_Activity:_ What do the lines say, reproduced word for word, from the first of the entries below through the line bearing "The species is"?

_Information provided:_
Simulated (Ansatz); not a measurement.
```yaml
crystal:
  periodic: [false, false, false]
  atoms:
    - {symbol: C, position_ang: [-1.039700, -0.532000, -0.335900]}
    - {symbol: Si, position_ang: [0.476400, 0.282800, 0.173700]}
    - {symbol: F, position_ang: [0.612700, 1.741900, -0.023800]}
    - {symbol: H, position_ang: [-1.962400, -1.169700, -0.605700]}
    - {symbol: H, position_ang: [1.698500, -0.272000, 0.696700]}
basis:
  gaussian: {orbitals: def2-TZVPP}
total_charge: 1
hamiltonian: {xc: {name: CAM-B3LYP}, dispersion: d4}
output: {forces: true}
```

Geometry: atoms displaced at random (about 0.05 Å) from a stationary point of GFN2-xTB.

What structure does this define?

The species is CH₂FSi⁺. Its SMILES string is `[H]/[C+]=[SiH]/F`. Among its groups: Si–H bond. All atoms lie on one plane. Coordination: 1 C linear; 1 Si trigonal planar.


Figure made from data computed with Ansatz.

_Answer box:_
Simulated (Ansatz); not a measurement.
```yaml
crystal:
  periodic: [false, false, false]
  atoms:
    - {symbol: C, position_ang: [-1.039700, -0.532000, -0.335900]}
    - {symbol: Si, position_ang: [0.476400, 0.282800, 0.173700]}
    - {symbol: F, position_ang: [0.612700, 1.741900, -0.023800]}
    - {symbol: H, position_ang: [-1.962400, -1.169700, -0.605700]}
    - {symbol: H, position_ang: [1.698500, -0.272000, 0.696700]}
basis:
  gaussian: {orbitals: def2-TZVPP}
total_charge: 1
hamiltonian: {xc: {name: CAM-B3LYP}, dispersion: d4}
output: {forces: true}
```

Geometry: atoms displaced at random (about 0.05 Å) from a stationary point of GFN2-xTB.

What structure does this define?

The species is CH₂FSi⁺. Its SMILES string is `[H]/[C+]=[SiH]/F`. Among its groups: Si–H bond. All atoms lie on one plane. Coordination: 1 C linear; 1 Si trigonal planar.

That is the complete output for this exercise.